Extracted records:
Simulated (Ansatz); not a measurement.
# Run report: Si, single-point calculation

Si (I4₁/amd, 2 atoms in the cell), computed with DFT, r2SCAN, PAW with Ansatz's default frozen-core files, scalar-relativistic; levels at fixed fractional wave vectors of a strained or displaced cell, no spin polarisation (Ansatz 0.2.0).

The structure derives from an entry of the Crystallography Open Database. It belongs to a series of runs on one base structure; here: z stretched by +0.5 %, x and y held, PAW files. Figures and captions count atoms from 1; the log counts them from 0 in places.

Work instruction:
All entries must be repeated verbatim.

Answer box:
Simulated (Ansatz); not a measurement.
# Run report: Si, single-point calculation

Si (I4₁/amd, 2 atoms in the cell), computed with DFT, r2SCAN, PAW with Ansatz's default frozen-core files, scalar-relativistic; levels at fixed fractional wave vectors of a strained or displaced cell, no spin polarisation (Ansatz 0.2.0).

The structure derives from an entry of the Crystallography Open Database. It belongs to a series of runs on one base structure; here: z stretched by +0.5 %, x and y held, PAW files. Figures and captions count atoms from 1; the log counts them from 0 in places.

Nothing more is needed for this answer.